- Task item: Restate every line of the material, word for word.

::: Data supplied

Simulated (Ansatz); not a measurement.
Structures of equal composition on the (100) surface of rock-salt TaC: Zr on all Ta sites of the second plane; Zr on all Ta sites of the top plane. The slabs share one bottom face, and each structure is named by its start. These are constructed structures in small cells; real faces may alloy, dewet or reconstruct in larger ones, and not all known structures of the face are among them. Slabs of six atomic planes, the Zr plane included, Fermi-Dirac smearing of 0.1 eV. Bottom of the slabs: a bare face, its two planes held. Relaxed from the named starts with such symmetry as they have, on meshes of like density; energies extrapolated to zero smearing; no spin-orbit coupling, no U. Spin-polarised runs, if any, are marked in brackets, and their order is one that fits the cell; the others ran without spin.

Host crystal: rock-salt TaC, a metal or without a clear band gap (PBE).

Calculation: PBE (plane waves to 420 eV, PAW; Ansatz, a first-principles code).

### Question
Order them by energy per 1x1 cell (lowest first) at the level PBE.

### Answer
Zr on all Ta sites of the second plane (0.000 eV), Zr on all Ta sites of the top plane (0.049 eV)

::::::

- Written response:
Simulated (Ansatz); not a measurement.
Structures of equal composition on the (100) surface of rock-salt TaC: Zr on all Ta sites of the second plane; Zr on all Ta sites of the top plane. The slabs share one bottom face, and each structure is named by its start. These are constructed structures in small cells; real faces may alloy, dewet or reconstruct in larger ones, and not all known structures of the face are among them. Slabs of six atomic planes, the Zr plane included, Fermi-Dirac smearing of 0.1 eV. Bottom of the slabs: a bare face, its two planes held. Relaxed from the named starts with such symmetry as they have, on meshes of like density; energies extrapolated to zero smearing; no spin-orbit coupling, no U. Spin-polarised runs, if any, are marked in brackets, and their order is one that fits the cell; the others ran without spin.

Host crystal: rock-salt TaC, a metal or without a clear band gap (PBE).

Calculation: PBE (plane waves to 420 eV, PAW; Ansatz, a first-principles code).

### Question
Order them by energy per 1x1 cell (lowest first) at the level PBE.

### Answer
Zr on all Ta sites of the second plane (0.000 eV), Zr on all Ta sites of the top plane (0.049 eV)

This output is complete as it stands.